Assignment — Copying exactly, give the lines in the material below from the one with "atoms) | ? |" to the one with "### Question", ends included, and nothing besides.

((
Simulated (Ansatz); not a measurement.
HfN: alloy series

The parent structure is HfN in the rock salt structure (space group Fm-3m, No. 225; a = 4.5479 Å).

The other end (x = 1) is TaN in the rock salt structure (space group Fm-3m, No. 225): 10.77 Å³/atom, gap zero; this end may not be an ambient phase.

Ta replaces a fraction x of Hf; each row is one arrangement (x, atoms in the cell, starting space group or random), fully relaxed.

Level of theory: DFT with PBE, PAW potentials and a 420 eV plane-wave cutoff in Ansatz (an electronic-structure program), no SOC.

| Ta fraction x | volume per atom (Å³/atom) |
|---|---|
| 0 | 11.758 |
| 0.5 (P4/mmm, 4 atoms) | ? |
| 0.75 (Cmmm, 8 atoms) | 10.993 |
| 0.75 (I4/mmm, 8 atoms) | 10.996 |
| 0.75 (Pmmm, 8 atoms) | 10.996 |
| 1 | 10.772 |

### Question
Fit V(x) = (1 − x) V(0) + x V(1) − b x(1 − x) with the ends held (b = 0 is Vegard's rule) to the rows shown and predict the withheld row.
))

Problem solution —
| 0.5 (P4/mmm, 4 atoms) | ? |
| 0.75 (Cmmm, 8 atoms) | 10.993 |
| 0.75 (I4/mmm, 8 atoms) | 10.996 |
| 0.75 (Pmmm, 8 atoms) | 10.996 |
| 1 | 10.772 |

### Question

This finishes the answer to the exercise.